• WORK REQUEST:
In the entries below, find the line with "B_T (GPa) |" and the line with "Q: Fit the rows". Print those two and everything between them exactly, and nothing else.

+++

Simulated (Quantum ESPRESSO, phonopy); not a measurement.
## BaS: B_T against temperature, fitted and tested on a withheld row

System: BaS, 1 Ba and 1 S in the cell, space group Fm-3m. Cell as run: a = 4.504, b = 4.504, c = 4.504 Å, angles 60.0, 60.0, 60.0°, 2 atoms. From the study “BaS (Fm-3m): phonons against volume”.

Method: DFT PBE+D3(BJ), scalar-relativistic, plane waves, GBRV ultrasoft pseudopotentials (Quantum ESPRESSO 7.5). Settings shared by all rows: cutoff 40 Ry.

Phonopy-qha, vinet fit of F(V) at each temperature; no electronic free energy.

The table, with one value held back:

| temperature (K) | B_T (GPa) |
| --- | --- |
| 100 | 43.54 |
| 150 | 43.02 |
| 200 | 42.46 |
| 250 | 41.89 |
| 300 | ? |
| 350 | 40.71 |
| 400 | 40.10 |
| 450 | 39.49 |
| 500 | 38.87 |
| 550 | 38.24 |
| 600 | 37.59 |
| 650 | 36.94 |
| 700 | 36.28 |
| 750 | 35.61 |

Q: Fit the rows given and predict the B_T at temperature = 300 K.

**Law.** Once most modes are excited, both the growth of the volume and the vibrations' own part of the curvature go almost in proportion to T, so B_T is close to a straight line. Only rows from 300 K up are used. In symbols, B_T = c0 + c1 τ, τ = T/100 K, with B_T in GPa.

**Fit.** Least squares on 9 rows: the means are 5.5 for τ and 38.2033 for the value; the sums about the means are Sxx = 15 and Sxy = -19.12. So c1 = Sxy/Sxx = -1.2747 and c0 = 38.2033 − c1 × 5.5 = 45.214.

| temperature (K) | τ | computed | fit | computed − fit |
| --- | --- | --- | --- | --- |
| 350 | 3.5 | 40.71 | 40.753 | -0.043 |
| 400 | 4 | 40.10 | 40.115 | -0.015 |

+++

• EXERCISE RESULT:
| temperature (K) | B_T (GPa) |
| --- | --- |
| 100 | 43.54 |
| 150 | 43.02 |
| 200 | 42.46 |
| 250 | 41.89 |
| 300 | ? |
| 350 | 40.71 |
| 400 | 40.10 |
| 450 | 39.49 |
| 500 | 38.87 |
| 550 | 38.24 |
| 600 | 37.59 |
| 650 | 36.94 |
| 700 | 36.28 |
| 750 | 35.61 |

Q: Fit the rows given and predict the B_T at temperature = 300 K.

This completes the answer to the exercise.